MATERIAL PROVIDED:
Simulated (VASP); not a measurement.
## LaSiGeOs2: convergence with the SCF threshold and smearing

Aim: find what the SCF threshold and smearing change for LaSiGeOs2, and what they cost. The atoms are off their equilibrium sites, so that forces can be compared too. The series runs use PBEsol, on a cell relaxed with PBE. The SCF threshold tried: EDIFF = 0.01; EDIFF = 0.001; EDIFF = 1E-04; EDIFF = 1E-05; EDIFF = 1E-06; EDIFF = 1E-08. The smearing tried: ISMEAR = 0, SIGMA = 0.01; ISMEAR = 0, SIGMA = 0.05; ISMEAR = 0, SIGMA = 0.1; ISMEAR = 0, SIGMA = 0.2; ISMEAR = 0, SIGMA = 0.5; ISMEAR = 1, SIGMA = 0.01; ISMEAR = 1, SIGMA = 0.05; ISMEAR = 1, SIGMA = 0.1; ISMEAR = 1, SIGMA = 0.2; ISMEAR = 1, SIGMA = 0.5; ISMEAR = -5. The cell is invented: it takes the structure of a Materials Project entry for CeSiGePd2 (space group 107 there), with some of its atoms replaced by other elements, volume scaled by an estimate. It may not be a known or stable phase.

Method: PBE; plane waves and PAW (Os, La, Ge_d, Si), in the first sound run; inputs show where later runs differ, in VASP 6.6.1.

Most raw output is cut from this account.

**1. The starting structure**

WORK ORDER: Return only the lines spanning from the first line of the material through the line with "Aim: find what", copied exactly, both ends kept.

TASK ANSWER:
Simulated (VASP); not a measurement.
## LaSiGeOs2: convergence with the SCF threshold and smearing

Aim: find what the SCF threshold and smearing change for LaSiGeOs2, and what they cost. The atoms are off their equilibrium sites, so that forces can be compared too. The series runs use PBEsol, on a cell relaxed with PBE. The SCF threshold tried: EDIFF = 0.01; EDIFF = 0.001; EDIFF = 1E-04; EDIFF = 1E-05; EDIFF = 1E-06; EDIFF = 1E-08. The smearing tried: ISMEAR = 0, SIGMA = 0.01; ISMEAR = 0, SIGMA = 0.05; ISMEAR = 0, SIGMA = 0.1; ISMEAR = 0, SIGMA = 0.2; ISMEAR = 0, SIGMA = 0.5; ISMEAR = 1, SIGMA = 0.01; ISMEAR = 1, SIGMA = 0.05; ISMEAR = 1, SIGMA = 0.1; ISMEAR = 1, SIGMA = 0.2; ISMEAR = 1, SIGMA = 0.5; ISMEAR = -5. The cell is invented: it takes the structure of a Materials Project entry for CeSiGePd2 (space group 107 there), with some of its atoms replaced by other elements, volume scaled by an estimate. It may not be a known or stable phase.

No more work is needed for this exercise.